→ Extracted entries
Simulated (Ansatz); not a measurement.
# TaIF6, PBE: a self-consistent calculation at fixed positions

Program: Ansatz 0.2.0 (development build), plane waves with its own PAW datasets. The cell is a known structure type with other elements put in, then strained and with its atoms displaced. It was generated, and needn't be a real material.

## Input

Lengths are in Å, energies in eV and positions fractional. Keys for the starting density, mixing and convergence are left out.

→ Task item
Everything above from the line containing "# TaIF6, PBE: a" through the line containing "Program: Ansatz 0.2.0" must be copied exactly. Nothing outside that range belongs in the answer.

→ Exercise answer
# TaIF6, PBE: a self-consistent calculation at fixed positions

Program: Ansatz 0.2.0 (development build), plane waves with its own PAW datasets. The cell is a known structure type with other elements put in, then strained and with its atoms displaced. It was generated, and needn't be a real material.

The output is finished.